§ Work request
Give back all of the data exactly as written.

§ Exercise data
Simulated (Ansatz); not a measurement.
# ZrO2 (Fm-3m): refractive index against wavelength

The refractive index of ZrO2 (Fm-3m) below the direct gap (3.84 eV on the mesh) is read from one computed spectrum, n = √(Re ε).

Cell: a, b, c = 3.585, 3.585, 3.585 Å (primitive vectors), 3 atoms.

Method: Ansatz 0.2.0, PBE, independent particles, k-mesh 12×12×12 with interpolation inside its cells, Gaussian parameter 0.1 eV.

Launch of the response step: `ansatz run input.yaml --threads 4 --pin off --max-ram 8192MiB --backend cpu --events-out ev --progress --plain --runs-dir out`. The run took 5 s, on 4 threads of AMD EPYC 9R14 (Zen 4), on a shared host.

§ Task answer
Simulated (Ansatz); not a measurement.
# ZrO2 (Fm-3m): refractive index against wavelength

The refractive index of ZrO2 (Fm-3m) below the direct gap (3.84 eV on the mesh) is read from one computed spectrum, n = √(Re ε).

Cell: a, b, c = 3.585, 3.585, 3.585 Å (primitive vectors), 3 atoms.

Method: Ansatz 0.2.0, PBE, independent particles, k-mesh 12×12×12 with interpolation inside its cells, Gaussian parameter 0.1 eV.

Launch of the response step: `ansatz run input.yaml --threads 4 --pin off --max-ram 8192MiB --backend cpu --events-out ev --progress --plain --runs-dir out`. The run took 5 s, on 4 threads of AMD EPYC 9R14 (Zen 4), on a shared host.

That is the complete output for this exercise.